== Data listing ==

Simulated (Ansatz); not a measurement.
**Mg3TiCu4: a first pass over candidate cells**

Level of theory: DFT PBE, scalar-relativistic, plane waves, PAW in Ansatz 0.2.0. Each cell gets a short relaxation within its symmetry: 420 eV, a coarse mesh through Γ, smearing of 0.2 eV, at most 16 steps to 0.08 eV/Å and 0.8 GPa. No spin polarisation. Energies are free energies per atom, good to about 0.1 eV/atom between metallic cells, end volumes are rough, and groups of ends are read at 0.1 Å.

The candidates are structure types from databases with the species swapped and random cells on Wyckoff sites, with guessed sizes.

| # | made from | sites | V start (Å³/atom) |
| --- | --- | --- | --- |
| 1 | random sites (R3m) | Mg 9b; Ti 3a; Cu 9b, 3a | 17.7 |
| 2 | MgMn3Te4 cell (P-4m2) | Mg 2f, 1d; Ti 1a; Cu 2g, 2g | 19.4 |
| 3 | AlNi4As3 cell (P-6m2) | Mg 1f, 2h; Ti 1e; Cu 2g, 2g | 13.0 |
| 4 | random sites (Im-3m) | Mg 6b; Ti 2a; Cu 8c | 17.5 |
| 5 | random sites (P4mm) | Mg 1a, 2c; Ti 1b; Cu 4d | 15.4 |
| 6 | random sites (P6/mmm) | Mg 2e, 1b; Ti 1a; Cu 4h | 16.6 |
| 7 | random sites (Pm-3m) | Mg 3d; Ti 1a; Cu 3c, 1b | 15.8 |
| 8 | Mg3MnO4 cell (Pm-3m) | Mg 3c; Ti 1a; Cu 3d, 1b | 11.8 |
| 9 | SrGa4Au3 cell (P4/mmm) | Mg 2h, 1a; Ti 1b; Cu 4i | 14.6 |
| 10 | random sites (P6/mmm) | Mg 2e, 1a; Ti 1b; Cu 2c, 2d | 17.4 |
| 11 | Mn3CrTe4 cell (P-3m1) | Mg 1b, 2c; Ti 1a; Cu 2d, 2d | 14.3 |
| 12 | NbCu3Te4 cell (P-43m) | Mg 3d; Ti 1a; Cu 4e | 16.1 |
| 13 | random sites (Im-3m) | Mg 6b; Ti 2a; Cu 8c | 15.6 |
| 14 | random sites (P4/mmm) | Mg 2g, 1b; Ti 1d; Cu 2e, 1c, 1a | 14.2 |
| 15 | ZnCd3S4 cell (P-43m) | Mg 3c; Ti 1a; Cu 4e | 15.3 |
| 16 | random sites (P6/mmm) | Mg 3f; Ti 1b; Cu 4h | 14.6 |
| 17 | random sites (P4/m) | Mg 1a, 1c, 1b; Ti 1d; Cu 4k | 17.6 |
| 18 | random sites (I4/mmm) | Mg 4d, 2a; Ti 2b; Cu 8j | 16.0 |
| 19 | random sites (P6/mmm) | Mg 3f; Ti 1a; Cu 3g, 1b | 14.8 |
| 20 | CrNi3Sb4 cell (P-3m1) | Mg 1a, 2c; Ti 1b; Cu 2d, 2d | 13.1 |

===

Work task
Starting from the first line of the records above, retype each line exactly up to and including the one that contains "over candidate cells**", and nothing more.

Worked solution
Simulated (Ansatz); not a measurement.
**Mg3TiCu4: a first pass over candidate cells**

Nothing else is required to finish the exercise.